> _Work order_: Provide an exact copy of the lines from the beginning of the records through the line that includes "Aim: the absorption", and of no others.

> _Extracted material_:
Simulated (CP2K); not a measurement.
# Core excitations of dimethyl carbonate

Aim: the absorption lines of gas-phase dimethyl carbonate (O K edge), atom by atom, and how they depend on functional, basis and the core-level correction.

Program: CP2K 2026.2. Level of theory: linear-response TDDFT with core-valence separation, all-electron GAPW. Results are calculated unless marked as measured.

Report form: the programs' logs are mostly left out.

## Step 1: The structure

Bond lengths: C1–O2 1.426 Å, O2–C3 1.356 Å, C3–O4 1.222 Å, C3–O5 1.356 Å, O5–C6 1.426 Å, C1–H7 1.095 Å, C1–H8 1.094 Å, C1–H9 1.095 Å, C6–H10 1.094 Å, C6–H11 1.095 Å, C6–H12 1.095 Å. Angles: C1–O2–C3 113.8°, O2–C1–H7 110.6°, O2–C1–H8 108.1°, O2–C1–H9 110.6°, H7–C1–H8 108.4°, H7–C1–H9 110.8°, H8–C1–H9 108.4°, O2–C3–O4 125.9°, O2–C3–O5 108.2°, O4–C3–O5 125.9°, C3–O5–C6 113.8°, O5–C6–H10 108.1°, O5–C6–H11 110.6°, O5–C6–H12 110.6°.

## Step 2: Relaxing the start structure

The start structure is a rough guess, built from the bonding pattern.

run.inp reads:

> _Result_:
Simulated (CP2K); not a measurement.
# Core excitations of dimethyl carbonate

Aim: the absorption lines of gas-phase dimethyl carbonate (O K edge), atom by atom, and how they depend on functional, basis and the core-level correction.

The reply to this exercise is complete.